Would you please return the lines of the entries below starting at the line that has "Lengths are in" and ending at the line that has "- k-points at", both included, exactly as they are?

++++

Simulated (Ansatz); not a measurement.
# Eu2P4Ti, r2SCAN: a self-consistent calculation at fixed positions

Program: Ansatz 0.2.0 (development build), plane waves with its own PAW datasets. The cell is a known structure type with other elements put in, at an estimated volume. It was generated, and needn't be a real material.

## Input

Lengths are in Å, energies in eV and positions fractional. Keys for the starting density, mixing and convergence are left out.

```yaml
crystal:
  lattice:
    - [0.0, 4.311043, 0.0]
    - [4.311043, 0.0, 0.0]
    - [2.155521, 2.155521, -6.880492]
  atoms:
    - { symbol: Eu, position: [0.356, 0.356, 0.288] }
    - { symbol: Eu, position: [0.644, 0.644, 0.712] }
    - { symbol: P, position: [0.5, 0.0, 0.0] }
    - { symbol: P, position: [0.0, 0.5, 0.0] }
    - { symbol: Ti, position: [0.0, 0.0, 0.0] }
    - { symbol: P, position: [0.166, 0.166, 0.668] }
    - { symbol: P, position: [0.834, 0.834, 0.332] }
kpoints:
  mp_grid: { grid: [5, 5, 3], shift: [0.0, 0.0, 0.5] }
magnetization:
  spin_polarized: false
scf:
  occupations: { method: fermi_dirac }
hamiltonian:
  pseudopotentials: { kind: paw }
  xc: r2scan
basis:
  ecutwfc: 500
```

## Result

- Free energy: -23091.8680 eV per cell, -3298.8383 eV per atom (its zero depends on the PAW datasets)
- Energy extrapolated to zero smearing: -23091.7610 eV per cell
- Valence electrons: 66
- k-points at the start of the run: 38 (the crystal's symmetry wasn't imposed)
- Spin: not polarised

++++

■ Written response ■
Lengths are in Å, energies in eV and positions fractional. Keys for the starting density, mixing and convergence are left out.

```yaml
crystal:
  lattice:
    - [0.0, 4.311043, 0.0]
    - [4.311043, 0.0, 0.0]
    - [2.155521, 2.155521, -6.880492]
  atoms:
    - { symbol: Eu, position: [0.356, 0.356, 0.288] }
    - { symbol: Eu, position: [0.644, 0.644, 0.712] }
    - { symbol: P, position: [0.5, 0.0, 0.0] }
    - { symbol: P, position: [0.0, 0.5, 0.0] }
    - { symbol: Ti, position: [0.0, 0.0, 0.0] }
    - { symbol: P, position: [0.166, 0.166, 0.668] }
    - { symbol: P, position: [0.834, 0.834, 0.332] }
kpoints:
  mp_grid: { grid: [5, 5, 3], shift: [0.0, 0.0, 0.5] }
magnetization:
  spin_polarized: false
scf:
  occupations: { method: fermi_dirac }
hamiltonian:
  pseudopotentials: { kind: paw }
  xc: r2scan
basis:
  ecutwfc: 500
```

## Result

- Free energy: -23091.8680 eV per cell, -3298.8383 eV per atom (its zero depends on the PAW datasets)
- Energy extrapolated to zero smearing: -23091.7610 eV per cell
- Valence electrons: 66
- k-points at the start of the run: 38 (the crystal's symmetry wasn't imposed)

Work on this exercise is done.